▶ [Recorded data]
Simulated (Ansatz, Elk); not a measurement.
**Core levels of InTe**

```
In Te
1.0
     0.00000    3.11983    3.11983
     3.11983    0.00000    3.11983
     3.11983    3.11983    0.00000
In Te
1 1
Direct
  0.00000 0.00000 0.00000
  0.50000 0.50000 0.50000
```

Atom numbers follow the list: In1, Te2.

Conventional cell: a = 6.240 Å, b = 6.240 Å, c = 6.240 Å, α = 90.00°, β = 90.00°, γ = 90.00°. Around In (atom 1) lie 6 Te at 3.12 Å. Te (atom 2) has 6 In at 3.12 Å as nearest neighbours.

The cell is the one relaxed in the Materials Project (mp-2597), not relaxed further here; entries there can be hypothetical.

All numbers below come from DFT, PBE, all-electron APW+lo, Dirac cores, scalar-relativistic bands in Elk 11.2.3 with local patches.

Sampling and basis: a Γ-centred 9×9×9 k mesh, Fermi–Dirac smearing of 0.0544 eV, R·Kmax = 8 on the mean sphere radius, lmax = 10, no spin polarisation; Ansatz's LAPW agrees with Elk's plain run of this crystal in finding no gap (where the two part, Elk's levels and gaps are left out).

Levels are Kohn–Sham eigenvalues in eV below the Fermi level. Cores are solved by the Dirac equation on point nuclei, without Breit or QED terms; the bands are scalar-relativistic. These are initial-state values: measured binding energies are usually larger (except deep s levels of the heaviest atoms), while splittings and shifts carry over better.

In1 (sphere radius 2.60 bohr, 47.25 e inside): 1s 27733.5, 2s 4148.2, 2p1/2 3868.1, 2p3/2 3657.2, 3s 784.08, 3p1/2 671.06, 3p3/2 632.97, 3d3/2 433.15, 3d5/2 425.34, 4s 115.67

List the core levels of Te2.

▶ [Task item] Nothing outside this range should appear: the lines from the start of the listing through the line with "Atom numbers follow the list: In1, Te2.", each reproduced exactly, both ends included.

▶ [Solution]
Simulated (Ansatz, Elk); not a measurement.
**Core levels of InTe**

```
In Te
1.0
     0.00000    3.11983    3.11983
     3.11983    0.00000    3.11983
     3.11983    3.11983    0.00000
In Te
1 1
Direct
  0.00000 0.00000 0.00000
  0.50000 0.50000 0.50000
```

Atom numbers follow the list: In1, Te2.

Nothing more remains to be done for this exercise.